→ **WORK ITEM**
Print, exactly as they stand, the lines from the start of the listing to the line containing "Question: which choices", inclusive.

→ **DATASET ENTRIES**

•••

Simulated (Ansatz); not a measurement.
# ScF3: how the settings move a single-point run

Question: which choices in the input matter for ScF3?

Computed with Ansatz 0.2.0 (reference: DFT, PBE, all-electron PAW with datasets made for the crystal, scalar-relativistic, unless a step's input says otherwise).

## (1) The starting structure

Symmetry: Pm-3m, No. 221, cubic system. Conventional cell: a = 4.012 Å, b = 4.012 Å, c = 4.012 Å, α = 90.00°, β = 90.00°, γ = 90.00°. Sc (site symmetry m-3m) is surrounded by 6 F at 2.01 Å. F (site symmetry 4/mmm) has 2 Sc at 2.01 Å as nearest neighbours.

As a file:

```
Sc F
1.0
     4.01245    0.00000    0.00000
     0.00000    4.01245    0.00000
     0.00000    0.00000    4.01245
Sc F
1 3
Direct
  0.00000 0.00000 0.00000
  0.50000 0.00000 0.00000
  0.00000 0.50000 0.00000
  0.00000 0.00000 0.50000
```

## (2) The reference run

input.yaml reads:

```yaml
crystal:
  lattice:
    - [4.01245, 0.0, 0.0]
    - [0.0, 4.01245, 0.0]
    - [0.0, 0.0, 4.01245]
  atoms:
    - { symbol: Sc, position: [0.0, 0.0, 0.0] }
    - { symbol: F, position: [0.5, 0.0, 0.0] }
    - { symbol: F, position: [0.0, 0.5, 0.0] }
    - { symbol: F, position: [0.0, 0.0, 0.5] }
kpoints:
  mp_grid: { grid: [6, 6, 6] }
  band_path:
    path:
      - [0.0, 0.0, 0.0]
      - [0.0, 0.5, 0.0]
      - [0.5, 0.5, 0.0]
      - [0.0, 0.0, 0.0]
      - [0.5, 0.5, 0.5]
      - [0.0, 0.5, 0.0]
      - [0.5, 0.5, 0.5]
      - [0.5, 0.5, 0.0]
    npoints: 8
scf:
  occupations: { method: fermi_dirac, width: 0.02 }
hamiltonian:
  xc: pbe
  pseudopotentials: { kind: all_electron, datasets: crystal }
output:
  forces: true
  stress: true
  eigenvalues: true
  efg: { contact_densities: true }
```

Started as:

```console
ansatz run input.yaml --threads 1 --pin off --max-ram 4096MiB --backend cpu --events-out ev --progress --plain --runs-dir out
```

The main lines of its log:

•••

→ **RESPONSE**
Simulated (Ansatz); not a measurement.
# ScF3: how the settings move a single-point run

Question: which choices in the input matter for ScF3?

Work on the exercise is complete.